───── Entries provided ─────
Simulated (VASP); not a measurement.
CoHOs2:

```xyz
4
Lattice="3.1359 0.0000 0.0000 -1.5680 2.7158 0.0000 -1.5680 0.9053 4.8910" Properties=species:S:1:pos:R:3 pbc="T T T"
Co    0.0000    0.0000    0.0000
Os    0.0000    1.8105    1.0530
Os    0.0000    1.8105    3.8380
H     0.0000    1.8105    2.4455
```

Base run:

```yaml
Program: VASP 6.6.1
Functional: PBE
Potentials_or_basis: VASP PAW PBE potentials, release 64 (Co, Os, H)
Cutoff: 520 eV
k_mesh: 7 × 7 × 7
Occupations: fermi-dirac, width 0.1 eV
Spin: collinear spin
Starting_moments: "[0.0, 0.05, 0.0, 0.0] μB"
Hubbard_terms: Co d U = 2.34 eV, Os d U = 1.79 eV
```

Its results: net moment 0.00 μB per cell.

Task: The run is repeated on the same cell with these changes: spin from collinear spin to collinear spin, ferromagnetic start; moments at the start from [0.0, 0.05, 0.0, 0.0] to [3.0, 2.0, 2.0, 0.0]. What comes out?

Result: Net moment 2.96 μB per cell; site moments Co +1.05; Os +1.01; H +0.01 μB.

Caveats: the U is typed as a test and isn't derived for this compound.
─────

- Assignment: From the listing above, repeat exactly the lines starting at the line that includes "Its results: net moment 0.00 μB per cell." and ending at the line that includes "Result: Net moment", with nothing outside that span.

- Exercise answer:
Its results: net moment 0.00 μB per cell.

Task: The run is repeated on the same cell with these changes: spin from collinear spin to collinear spin, ferromagnetic start; moments at the start from [0.0, 0.05, 0.0, 0.0] to [3.0, 2.0, 2.0, 0.0]. What comes out?

Result: Net moment 2.96 μB per cell; site moments Co +1.05; Os +1.01; H +0.01 μB.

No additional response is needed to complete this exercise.